★ ★ ★
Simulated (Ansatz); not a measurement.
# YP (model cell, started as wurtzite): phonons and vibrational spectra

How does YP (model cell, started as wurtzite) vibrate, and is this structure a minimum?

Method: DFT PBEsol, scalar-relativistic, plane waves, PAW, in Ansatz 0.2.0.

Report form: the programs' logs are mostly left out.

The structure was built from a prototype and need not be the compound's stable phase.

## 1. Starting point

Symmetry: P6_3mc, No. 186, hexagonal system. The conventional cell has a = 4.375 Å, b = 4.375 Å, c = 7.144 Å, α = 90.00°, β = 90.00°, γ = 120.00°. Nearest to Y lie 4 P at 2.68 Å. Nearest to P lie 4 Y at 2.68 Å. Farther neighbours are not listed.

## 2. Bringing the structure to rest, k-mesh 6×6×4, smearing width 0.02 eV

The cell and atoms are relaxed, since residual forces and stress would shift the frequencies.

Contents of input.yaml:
★ ★ ★

Exercise ▸
Print only the lines from the top of the data above down to the line holding "## 1. Starting point", inclusive.

Your solution ▸
Simulated (Ansatz); not a measurement.
# YP (model cell, started as wurtzite): phonons and vibrational spectra

How does YP (model cell, started as wurtzite) vibrate, and is this structure a minimum?

Method: DFT PBEsol, scalar-relativistic, plane waves, PAW, in Ansatz 0.2.0.

Report form: the programs' logs are mostly left out.

The structure was built from a prototype and need not be the compound's stable phase.

## 1. Starting point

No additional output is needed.